## Information shown
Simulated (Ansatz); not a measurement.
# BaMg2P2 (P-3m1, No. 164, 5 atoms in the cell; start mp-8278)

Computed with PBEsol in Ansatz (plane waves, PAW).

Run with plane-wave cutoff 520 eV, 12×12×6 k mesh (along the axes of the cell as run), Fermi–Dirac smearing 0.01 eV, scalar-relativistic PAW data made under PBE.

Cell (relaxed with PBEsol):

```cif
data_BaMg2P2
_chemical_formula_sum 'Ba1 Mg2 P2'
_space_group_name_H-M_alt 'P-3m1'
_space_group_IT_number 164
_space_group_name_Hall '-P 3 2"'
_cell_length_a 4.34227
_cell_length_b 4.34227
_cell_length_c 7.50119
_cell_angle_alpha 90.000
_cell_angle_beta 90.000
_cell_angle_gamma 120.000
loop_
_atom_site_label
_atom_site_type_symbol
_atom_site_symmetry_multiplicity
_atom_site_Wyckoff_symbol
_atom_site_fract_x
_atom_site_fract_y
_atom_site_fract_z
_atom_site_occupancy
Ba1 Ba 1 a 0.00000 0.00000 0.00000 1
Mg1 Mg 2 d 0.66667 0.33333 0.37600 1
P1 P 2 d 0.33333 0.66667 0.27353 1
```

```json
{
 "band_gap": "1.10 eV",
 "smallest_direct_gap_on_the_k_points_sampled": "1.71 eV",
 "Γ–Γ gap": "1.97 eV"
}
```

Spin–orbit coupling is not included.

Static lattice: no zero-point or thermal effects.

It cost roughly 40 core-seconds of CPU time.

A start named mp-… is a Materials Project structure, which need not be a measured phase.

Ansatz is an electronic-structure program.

## Exercise
Output the listing verbatim through the "A start named" line.

## Your response
Simulated (Ansatz); not a measurement.
# BaMg2P2 (P-3m1, No. 164, 5 atoms in the cell; start mp-8278)

Computed with PBEsol in Ansatz (plane waves, PAW).

Run with plane-wave cutoff 520 eV, 12×12×6 k mesh (along the axes of the cell as run), Fermi–Dirac smearing 0.01 eV, scalar-relativistic PAW data made under PBE.

Cell (relaxed with PBEsol):

```cif
data_BaMg2P2
_chemical_formula_sum 'Ba1 Mg2 P2'
_space_group_name_H-M_alt 'P-3m1'
_space_group_IT_number 164
_space_group_name_Hall '-P 3 2"'
_cell_length_a 4.34227
_cell_length_b 4.34227
_cell_length_c 7.50119
_cell_angle_alpha 90.000
_cell_angle_beta 90.000
_cell_angle_gamma 120.000
loop_
_atom_site_label
_atom_site_type_symbol
_atom_site_symmetry_multiplicity
_atom_site_Wyckoff_symbol
_atom_site_fract_x
_atom_site_fract_y
_atom_site_fract_z
_atom_site_occupancy
Ba1 Ba 1 a 0.00000 0.00000 0.00000 1
Mg1 Mg 2 d 0.66667 0.33333 0.37600 1
P1 P 2 d 0.33333 0.66667 0.27353 1
```

```json
{
 "band_gap": "1.10 eV",
 "smallest_direct_gap_on_the_k_points_sampled": "1.71 eV",
 "Γ–Γ gap": "1.97 eV"
}
```

Spin–orbit coupling is not included.

Static lattice: no zero-point or thermal effects.

It cost roughly 40 core-seconds of CPU time.

A start named mp-… is a Materials Project structure, which need not be a measured phase.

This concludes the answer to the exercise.